Reproduce, exactly, the lines of the material below from the line containing "Functional | PBE |" through the line containing "Wall time 2.4", with both end lines included and nothing else.

#### Source information ####

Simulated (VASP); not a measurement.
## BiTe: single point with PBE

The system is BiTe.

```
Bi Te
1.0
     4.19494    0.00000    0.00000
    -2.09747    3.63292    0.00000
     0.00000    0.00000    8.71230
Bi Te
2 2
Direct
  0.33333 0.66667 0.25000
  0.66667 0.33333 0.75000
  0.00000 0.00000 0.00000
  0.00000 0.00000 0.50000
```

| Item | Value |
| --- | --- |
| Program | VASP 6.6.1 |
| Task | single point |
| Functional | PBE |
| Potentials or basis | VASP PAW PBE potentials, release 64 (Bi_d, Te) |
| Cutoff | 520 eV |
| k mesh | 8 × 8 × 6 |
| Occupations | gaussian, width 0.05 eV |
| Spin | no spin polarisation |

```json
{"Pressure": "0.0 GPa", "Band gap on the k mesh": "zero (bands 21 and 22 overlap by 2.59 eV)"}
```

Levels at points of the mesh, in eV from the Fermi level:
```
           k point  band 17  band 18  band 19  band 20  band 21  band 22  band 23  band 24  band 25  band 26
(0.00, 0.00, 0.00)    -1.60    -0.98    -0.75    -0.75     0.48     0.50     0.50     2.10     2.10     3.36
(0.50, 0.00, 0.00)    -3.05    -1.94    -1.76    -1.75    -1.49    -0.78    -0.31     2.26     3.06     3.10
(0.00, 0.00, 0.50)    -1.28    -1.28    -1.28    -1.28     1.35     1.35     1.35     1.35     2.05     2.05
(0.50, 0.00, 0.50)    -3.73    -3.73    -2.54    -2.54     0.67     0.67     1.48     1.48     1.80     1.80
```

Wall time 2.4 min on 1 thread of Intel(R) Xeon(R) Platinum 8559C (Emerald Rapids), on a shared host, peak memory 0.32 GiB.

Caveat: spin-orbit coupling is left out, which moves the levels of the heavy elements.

####

- [Written answer]
| Functional | PBE |
| Potentials or basis | VASP PAW PBE potentials, release 64 (Bi_d, Te) |
| Cutoff | 520 eV |
| k mesh | 8 × 8 × 6 |
| Occupations | gaussian, width 0.05 eV |
| Spin | no spin polarisation |

```json
{"Pressure": "0.0 GPa", "Band gap on the k mesh": "zero (bands 21 and 22 overlap by 2.59 eV)"}
```

Levels at points of the mesh, in eV from the Fermi level:
```
           k point  band 17  band 18  band 19  band 20  band 21  band 22  band 23  band 24  band 25  band 26
(0.00, 0.00, 0.00)    -1.60    -0.98    -0.75    -0.75     0.48     0.50     0.50     2.10     2.10     3.36
(0.50, 0.00, 0.00)    -3.05    -1.94    -1.76    -1.75    -1.49    -0.78    -0.31     2.26     3.06     3.10
(0.00, 0.00, 0.50)    -1.28    -1.28    -1.28    -1.28     1.35     1.35     1.35     1.35     2.05     2.05
(0.50, 0.00, 0.50)    -3.73    -3.73    -2.54    -2.54     0.67     0.67     1.48     1.48     1.80     1.80
```

Wall time 2.4 min on 1 thread of Intel(R) Xeon(R) Platinum 8559C (Emerald Rapids), on a shared host, peak memory 0.32 GiB.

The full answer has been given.